===== SUPPLIED ENTRIES
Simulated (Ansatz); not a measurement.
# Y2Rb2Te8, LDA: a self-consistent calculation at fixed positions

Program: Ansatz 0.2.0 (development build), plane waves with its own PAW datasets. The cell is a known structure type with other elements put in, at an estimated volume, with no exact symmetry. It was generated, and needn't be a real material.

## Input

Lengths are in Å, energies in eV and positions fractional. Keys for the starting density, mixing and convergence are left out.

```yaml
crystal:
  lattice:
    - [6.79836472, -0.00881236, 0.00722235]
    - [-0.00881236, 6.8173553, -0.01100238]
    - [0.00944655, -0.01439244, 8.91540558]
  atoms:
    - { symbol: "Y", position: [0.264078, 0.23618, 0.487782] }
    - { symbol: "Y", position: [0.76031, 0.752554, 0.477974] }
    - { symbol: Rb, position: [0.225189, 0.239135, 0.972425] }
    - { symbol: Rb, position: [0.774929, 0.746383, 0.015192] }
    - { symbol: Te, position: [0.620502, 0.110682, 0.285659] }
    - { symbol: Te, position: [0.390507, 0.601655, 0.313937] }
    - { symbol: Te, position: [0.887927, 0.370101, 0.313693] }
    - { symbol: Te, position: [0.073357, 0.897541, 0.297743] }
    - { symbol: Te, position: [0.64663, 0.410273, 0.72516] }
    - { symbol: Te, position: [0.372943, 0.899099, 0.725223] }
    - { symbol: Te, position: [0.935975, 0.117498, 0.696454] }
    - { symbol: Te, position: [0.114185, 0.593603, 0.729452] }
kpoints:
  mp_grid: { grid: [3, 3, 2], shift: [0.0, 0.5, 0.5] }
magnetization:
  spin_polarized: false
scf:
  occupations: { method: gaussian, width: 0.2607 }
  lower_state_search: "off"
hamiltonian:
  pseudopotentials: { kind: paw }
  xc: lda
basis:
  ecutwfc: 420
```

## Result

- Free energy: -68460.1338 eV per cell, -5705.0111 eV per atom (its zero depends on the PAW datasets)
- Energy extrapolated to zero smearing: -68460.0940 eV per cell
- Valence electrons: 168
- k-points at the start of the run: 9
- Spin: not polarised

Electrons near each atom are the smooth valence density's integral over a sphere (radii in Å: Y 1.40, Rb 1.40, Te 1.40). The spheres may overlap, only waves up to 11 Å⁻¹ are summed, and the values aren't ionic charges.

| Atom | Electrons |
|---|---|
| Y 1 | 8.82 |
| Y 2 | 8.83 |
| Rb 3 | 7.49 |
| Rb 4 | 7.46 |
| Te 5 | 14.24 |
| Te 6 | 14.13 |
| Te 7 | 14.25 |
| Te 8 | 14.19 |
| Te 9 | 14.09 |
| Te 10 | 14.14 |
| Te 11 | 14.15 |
==========

WORK INSTRUCTION:
Keeping every character as it is, restate the lines above that run from the line with "- Free energy: -68460.1338" through the line with "10 | 14.14 |", both included, and nothing else.

EXERCISE RESULT:
- Free energy: -68460.1338 eV per cell, -5705.0111 eV per atom (its zero depends on the PAW datasets)
- Energy extrapolated to zero smearing: -68460.0940 eV per cell
- Valence electrons: 168
- k-points at the start of the run: 9
- Spin: not polarised

Electrons near each atom are the smooth valence density's integral over a sphere (radii in Å: Y 1.40, Rb 1.40, Te 1.40). The spheres may overlap, only waves up to 11 Å⁻¹ are summed, and the values aren't ionic charges.

| Atom | Electrons |
|---|---|
| Y 1 | 8.82 |
| Y 2 | 8.83 |
| Rb 3 | 7.49 |
| Rb 4 | 7.46 |
| Te 5 | 14.24 |
| Te 6 | 14.13 |
| Te 7 | 14.25 |
| Te 8 | 14.19 |
| Te 9 | 14.09 |
| Te 10 | 14.14 |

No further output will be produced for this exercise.